▶ **Work item**
From the top of the entries below through the line containing "The species is BH5LiOSi(+).", return every line exactly as written, please, and stop there.

(Records provided Opens)

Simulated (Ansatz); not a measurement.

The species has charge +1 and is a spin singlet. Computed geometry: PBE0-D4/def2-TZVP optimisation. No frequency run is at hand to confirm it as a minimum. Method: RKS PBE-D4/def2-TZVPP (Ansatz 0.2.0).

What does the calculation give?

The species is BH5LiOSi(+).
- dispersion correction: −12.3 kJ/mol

(Records provided Closes)

▶ **Task output**
Simulated (Ansatz); not a measurement.

The species has charge +1 and is a spin singlet. Computed geometry: PBE0-D4/def2-TZVP optimisation. No frequency run is at hand to confirm it as a minimum. Method: RKS PBE-D4/def2-TZVPP (Ansatz 0.2.0).

What does the calculation give?

The species is BH5LiOSi(+).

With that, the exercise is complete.